########################################
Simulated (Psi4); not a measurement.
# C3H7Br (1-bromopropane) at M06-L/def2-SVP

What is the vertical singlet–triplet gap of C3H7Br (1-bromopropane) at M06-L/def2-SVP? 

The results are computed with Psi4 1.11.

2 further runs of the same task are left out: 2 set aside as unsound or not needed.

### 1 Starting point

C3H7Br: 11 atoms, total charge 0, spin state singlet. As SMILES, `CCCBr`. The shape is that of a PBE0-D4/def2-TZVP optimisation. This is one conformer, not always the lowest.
########################################

_Task item_.
The stretch of entries above that starts with the line containing "# C3H7Br (1-bromopropane) at M06-L/def2-SVP" and goes on through the line containing "### 1 Starting point" is to be transcribed exactly, and no other line is to be transcribed.

_Exercise output_.
# C3H7Br (1-bromopropane) at M06-L/def2-SVP

What is the vertical singlet–triplet gap of C3H7Br (1-bromopropane) at M06-L/def2-SVP? 

The results are computed with Psi4 1.11.

2 further runs of the same task are left out: 2 set aside as unsound or not needed.

### 1 Starting point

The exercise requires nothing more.